Records provided:
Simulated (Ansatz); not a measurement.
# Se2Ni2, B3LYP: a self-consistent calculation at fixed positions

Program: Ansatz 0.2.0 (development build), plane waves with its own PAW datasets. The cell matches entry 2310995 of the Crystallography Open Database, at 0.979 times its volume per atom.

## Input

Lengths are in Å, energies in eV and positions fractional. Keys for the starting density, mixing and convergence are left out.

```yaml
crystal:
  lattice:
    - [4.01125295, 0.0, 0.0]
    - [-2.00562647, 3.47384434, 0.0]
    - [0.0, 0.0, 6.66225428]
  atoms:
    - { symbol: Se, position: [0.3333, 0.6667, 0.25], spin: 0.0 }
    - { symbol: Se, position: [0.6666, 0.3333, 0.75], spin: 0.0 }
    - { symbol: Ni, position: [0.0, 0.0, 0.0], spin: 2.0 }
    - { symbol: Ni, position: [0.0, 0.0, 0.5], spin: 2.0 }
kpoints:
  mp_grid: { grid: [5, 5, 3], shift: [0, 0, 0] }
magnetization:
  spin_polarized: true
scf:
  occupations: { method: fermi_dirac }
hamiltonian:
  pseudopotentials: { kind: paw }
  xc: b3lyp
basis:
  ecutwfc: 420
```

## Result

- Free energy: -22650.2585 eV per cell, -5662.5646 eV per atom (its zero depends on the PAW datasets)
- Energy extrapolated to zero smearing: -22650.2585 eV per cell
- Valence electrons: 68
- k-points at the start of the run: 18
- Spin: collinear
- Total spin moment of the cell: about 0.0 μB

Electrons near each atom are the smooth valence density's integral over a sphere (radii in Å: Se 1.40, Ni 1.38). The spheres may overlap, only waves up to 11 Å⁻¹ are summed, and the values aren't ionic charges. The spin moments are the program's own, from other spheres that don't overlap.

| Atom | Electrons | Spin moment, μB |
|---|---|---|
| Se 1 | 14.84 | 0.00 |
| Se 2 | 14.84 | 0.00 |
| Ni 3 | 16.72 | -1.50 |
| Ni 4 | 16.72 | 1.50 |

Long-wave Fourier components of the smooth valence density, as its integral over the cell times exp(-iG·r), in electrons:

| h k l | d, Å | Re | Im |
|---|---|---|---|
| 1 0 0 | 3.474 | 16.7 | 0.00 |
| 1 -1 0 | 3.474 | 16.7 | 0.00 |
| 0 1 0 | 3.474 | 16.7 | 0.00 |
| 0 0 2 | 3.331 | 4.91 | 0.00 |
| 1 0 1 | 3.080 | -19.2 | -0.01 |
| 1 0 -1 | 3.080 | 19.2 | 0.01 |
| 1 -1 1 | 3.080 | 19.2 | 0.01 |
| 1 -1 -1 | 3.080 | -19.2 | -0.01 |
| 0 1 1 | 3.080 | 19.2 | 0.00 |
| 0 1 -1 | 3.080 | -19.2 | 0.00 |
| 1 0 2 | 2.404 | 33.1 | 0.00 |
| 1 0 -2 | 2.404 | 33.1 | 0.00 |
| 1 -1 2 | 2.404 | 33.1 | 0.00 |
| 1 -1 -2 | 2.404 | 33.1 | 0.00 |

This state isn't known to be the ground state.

Work request:
What you return must be an exact retyping of the lines above starting at the line with "1 | 14.84 | 0.00 |" and ending at the line with "4.91 | 0.00 |", and nothing besides.

Exercise solution:
| Se 1 | 14.84 | 0.00 |
| Se 2 | 14.84 | 0.00 |
| Ni 3 | 16.72 | -1.50 |
| Ni 4 | 16.72 | 1.50 |

Long-wave Fourier components of the smooth valence density, as its integral over the cell times exp(-iG·r), in electrons:

| h k l | d, Å | Re | Im |
|---|---|---|---|
| 1 0 0 | 3.474 | 16.7 | 0.00 |
| 1 -1 0 | 3.474 | 16.7 | 0.00 |
| 0 1 0 | 3.474 | 16.7 | 0.00 |
| 0 0 2 | 3.331 | 4.91 | 0.00 |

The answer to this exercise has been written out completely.